# Assignment:
Reproduce the listing exactly, so that no line differs from the original.

# Dataset excerpts:
--------------------
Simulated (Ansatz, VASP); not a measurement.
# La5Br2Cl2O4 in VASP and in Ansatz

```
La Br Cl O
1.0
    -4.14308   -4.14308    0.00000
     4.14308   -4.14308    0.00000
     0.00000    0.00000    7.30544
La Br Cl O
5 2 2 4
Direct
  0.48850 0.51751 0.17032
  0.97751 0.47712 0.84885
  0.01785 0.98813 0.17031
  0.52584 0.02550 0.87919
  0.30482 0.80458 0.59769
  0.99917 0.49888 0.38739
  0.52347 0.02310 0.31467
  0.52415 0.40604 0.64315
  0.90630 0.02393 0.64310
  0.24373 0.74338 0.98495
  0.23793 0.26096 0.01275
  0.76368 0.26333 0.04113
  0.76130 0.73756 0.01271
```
--------------------

# Answer section:
Simulated (Ansatz, VASP); not a measurement.
# La5Br2Cl2O4 in VASP and in Ansatz

```
La Br Cl O
1.0
    -4.14308   -4.14308    0.00000
     4.14308   -4.14308    0.00000
     0.00000    0.00000    7.30544
La Br Cl O
5 2 2 4
Direct
  0.48850 0.51751 0.17032
  0.97751 0.47712 0.84885
  0.01785 0.98813 0.17031
  0.52584 0.02550 0.87919
  0.30482 0.80458 0.59769
  0.99917 0.49888 0.38739
  0.52347 0.02310 0.31467
  0.52415 0.40604 0.64315
  0.90630 0.02393 0.64310
  0.24373 0.74338 0.98495
  0.23793 0.26096 0.01275
  0.76368 0.26333 0.04113
  0.76130 0.73756 0.01271
```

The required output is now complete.